### Work instruction
Retype each record exactly.

### Dataset excerpts
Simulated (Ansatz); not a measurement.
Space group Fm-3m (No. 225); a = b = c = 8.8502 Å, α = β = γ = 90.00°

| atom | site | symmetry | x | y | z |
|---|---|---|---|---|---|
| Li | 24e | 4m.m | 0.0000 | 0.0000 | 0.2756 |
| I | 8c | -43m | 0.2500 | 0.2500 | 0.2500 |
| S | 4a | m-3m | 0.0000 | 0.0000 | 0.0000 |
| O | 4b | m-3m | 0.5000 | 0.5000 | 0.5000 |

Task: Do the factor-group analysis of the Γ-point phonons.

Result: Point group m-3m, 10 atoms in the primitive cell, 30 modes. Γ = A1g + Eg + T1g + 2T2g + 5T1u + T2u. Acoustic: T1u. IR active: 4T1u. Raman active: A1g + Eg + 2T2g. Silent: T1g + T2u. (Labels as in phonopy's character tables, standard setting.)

### Answer section
Simulated (Ansatz); not a measurement.
Space group Fm-3m (No. 225); a = b = c = 8.8502 Å, α = β = γ = 90.00°

| atom | site | symmetry | x | y | z |
|---|---|---|---|---|---|
| Li | 24e | 4m.m | 0.0000 | 0.0000 | 0.2756 |
| I | 8c | -43m | 0.2500 | 0.2500 | 0.2500 |
| S | 4a | m-3m | 0.0000 | 0.0000 | 0.0000 |
| O | 4b | m-3m | 0.5000 | 0.5000 | 0.5000 |

Task: Do the factor-group analysis of the Γ-point phonons.

Result: Point group m-3m, 10 atoms in the primitive cell, 30 modes. Γ = A1g + Eg + T1g + 2T2g + 5T1u + T2u. Acoustic: T1u. IR active: 4T1u. Raman active: A1g + Eg + 2T2g. Silent: T1g + T2u. (Labels as in phonopy's character tables, standard setting.)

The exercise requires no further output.